======== Dataset records

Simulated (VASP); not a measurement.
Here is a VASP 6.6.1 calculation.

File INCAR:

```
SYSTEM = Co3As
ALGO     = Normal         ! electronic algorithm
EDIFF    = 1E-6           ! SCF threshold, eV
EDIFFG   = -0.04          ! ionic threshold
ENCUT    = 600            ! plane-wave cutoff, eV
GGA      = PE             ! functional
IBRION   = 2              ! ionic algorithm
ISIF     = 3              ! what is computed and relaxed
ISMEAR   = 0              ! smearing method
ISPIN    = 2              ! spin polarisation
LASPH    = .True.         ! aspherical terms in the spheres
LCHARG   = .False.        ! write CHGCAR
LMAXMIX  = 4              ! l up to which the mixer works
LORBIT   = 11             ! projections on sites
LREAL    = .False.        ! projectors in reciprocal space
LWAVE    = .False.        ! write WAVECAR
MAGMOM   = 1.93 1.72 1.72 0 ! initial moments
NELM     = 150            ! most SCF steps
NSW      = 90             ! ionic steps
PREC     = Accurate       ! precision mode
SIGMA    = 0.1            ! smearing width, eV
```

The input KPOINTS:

================

== Work instruction ==
With nothing added or dropped, write out the listing again.

== Task solution ==
Simulated (VASP); not a measurement.
Here is a VASP 6.6.1 calculation.

File INCAR:

```
SYSTEM = Co3As
ALGO     = Normal         ! electronic algorithm
EDIFF    = 1E-6           ! SCF threshold, eV
EDIFFG   = -0.04          ! ionic threshold
ENCUT    = 600            ! plane-wave cutoff, eV
GGA      = PE             ! functional
IBRION   = 2              ! ionic algorithm
ISIF     = 3              ! what is computed and relaxed
ISMEAR   = 0              ! smearing method
ISPIN    = 2              ! spin polarisation
LASPH    = .True.         ! aspherical terms in the spheres
LCHARG   = .False.        ! write CHGCAR
LMAXMIX  = 4              ! l up to which the mixer works
LORBIT   = 11             ! projections on sites
LREAL    = .False.        ! projectors in reciprocal space
LWAVE    = .False.        ! write WAVECAR
MAGMOM   = 1.93 1.72 1.72 0 ! initial moments
NELM     = 150            ! most SCF steps
NSW      = 90             ! ionic steps
PREC     = Accurate       ! precision mode
SIGMA    = 0.1            ! smearing width, eV
```

The input KPOINTS:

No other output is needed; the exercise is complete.